Supplied data.
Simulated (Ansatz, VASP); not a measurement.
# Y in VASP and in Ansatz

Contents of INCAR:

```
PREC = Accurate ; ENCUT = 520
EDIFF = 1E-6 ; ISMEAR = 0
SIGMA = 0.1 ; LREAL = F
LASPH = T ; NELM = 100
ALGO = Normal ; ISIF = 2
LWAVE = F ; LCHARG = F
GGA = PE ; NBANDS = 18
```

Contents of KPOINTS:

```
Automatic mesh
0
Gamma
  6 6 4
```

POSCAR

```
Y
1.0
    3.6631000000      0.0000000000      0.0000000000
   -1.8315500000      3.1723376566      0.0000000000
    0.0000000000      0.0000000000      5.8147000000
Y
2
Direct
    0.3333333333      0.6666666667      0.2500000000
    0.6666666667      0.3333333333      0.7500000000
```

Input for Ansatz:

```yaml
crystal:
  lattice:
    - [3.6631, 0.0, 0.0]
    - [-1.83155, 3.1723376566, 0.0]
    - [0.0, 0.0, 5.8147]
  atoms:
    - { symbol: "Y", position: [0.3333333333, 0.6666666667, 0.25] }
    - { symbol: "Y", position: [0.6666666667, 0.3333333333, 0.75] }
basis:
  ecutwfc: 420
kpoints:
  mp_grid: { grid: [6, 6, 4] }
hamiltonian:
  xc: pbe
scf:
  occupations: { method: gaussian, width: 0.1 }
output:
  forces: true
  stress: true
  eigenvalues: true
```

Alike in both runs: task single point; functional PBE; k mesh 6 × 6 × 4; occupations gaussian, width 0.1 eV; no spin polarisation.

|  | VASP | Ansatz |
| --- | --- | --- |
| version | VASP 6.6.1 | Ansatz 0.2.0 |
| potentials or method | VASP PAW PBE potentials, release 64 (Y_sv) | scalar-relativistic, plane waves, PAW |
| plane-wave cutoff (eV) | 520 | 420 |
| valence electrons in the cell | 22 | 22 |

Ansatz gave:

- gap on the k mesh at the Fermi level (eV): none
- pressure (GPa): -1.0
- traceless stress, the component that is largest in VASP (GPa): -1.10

Work item. Above are the records. Copy the lines beginning at the one that has "VASP | Ansatz |" and ending with the one that has "- pressure (GPa): -1.0", unchanged.

Exercise output.
|  | VASP | Ansatz |
| --- | --- | --- |
| version | VASP 6.6.1 | Ansatz 0.2.0 |
| potentials or method | VASP PAW PBE potentials, release 64 (Y_sv) | scalar-relativistic, plane waves, PAW |
| plane-wave cutoff (eV) | 520 | 420 |
| valence electrons in the cell | 22 | 22 |

Ansatz gave:

- gap on the k mesh at the Fermi level (eV): none
- pressure (GPa): -1.0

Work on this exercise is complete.